Task item:
The records below are to be duplicated exactly as they appear.

Start of Information given

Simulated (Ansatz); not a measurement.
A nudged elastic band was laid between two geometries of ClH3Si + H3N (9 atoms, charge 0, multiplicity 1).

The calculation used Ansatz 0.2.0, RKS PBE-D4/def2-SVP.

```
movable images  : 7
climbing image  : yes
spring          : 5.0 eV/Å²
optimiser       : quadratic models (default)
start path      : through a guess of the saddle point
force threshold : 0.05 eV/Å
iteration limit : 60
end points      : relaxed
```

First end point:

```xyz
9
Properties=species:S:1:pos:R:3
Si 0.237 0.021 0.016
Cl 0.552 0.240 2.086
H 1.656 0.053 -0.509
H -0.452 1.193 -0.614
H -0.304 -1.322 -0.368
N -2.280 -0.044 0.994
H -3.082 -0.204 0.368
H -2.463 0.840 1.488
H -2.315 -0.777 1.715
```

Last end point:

End of Information given

Task response:
Simulated (Ansatz); not a measurement.
A nudged elastic band was laid between two geometries of ClH3Si + H3N (9 atoms, charge 0, multiplicity 1).

The calculation used Ansatz 0.2.0, RKS PBE-D4/def2-SVP.

```
movable images  : 7
climbing image  : yes
spring          : 5.0 eV/Å²
optimiser       : quadratic models (default)
start path      : through a guess of the saddle point
force threshold : 0.05 eV/Å
iteration limit : 60
end points      : relaxed
```

First end point:

```xyz
9
Properties=species:S:1:pos:R:3
Si 0.237 0.021 0.016
Cl 0.552 0.240 2.086
H 1.656 0.053 -0.509
H -0.452 1.193 -0.614
H -0.304 -1.322 -0.368
N -2.280 -0.044 0.994
H -3.082 -0.204 0.368
H -2.463 0.840 1.488
H -2.315 -0.777 1.715
```

Last end point:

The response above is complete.